Given records.
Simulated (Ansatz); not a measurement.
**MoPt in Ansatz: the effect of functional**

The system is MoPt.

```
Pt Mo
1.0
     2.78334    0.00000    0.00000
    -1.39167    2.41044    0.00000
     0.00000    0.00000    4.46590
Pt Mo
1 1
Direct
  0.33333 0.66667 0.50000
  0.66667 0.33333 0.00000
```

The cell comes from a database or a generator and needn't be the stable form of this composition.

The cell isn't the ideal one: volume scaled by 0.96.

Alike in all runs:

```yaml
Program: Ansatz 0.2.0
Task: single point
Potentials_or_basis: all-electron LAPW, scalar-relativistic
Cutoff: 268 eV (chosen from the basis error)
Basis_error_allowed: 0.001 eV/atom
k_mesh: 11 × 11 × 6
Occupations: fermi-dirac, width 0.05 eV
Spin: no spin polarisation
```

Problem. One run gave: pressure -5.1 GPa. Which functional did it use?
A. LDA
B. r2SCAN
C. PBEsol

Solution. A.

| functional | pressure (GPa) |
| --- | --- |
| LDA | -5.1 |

Work task. The data above is to be given again, with every line exact.

Response box.
Simulated (Ansatz); not a measurement.
**MoPt in Ansatz: the effect of functional**

The system is MoPt.

```
Pt Mo
1.0
     2.78334    0.00000    0.00000
    -1.39167    2.41044    0.00000
     0.00000    0.00000    4.46590
Pt Mo
1 1
Direct
  0.33333 0.66667 0.50000
  0.66667 0.33333 0.00000
```

The cell comes from a database or a generator and needn't be the stable form of this composition.

The cell isn't the ideal one: volume scaled by 0.96.

Alike in all runs:

```yaml
Program: Ansatz 0.2.0
Task: single point
Potentials_or_basis: all-electron LAPW, scalar-relativistic
Cutoff: 268 eV (chosen from the basis error)
Basis_error_allowed: 0.001 eV/atom
k_mesh: 11 × 11 × 6
Occupations: fermi-dirac, width 0.05 eV
Spin: no spin polarisation
```

Problem. One run gave: pressure -5.1 GPa. Which functional did it use?
A. LDA
B. r2SCAN
C. PBEsol

Solution. A.

| functional | pressure (GPa) |
| --- | --- |
| LDA | -5.1 |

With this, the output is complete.